• [Assignment] Using the data that follows, return exactly the lines from the one that contains "- wave cutoff: 748.3 eV" through the one that contains "- density cutoff: 5987 eV", ends included.

• [Source information]
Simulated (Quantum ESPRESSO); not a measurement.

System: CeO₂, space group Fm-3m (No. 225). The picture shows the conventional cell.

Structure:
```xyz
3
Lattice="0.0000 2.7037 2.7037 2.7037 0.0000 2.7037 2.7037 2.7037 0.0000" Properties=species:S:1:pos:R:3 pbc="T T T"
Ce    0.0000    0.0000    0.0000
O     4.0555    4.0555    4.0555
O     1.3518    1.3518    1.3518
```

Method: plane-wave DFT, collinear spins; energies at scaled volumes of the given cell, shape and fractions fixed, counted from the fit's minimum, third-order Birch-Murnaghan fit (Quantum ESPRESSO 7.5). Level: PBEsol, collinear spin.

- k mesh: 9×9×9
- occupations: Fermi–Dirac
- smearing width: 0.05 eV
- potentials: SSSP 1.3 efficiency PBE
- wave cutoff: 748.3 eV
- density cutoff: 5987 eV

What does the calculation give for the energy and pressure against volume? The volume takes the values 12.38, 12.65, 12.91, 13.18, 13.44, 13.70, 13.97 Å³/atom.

• [Expected answer]
- wave cutoff: 748.3 eV
- density cutoff: 5987 eV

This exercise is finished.